_ _ _ _ _ _ _

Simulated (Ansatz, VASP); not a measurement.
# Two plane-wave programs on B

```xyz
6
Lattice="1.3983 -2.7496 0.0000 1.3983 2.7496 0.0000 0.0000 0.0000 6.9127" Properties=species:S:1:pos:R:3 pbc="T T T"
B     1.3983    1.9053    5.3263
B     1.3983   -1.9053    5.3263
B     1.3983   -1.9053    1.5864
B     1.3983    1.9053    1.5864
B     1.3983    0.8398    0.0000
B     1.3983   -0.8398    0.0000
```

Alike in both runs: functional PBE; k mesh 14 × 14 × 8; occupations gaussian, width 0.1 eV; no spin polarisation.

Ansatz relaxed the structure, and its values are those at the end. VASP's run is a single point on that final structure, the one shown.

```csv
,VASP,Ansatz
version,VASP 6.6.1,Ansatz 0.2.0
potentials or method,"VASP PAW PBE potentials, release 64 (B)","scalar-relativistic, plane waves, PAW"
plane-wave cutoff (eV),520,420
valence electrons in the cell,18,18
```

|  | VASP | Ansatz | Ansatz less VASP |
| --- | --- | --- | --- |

_ _ _ _ _ _ _

Transcribe the records above exactly, from the opening line down to and including the line with "less VASP |".

**TASK ANSWER**.
Simulated (Ansatz, VASP); not a measurement.
# Two plane-wave programs on B

```xyz
6
Lattice="1.3983 -2.7496 0.0000 1.3983 2.7496 0.0000 0.0000 0.0000 6.9127" Properties=species:S:1:pos:R:3 pbc="T T T"
B     1.3983    1.9053    5.3263
B     1.3983   -1.9053    5.3263
B     1.3983   -1.9053    1.5864
B     1.3983    1.9053    1.5864
B     1.3983    0.8398    0.0000
B     1.3983   -0.8398    0.0000
```

Alike in both runs: functional PBE; k mesh 14 × 14 × 8; occupations gaussian, width 0.1 eV; no spin polarisation.

Ansatz relaxed the structure, and its values are those at the end. VASP's run is a single point on that final structure, the one shown.

```csv
,VASP,Ansatz
version,VASP 6.6.1,Ansatz 0.2.0
potentials or method,"VASP PAW PBE potentials, release 64 (B)","scalar-relativistic, plane waves, PAW"
plane-wave cutoff (eV),520,420
valence electrons in the cell,18,18
```

|  | VASP | Ansatz | Ansatz less VASP |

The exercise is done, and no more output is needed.